*Work request*. Reproduce all the material verbatim, down to the last line.

*Information provided*.
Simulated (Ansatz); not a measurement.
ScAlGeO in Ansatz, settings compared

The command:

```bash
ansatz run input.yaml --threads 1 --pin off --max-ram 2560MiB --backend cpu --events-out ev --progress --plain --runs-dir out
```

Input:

*Solution*.
Simulated (Ansatz); not a measurement.
ScAlGeO in Ansatz, settings compared

The command:

```bash
ansatz run input.yaml --threads 1 --pin off --max-ram 2560MiB --backend cpu --events-out ev --progress --plain --runs-dir out
```

Input:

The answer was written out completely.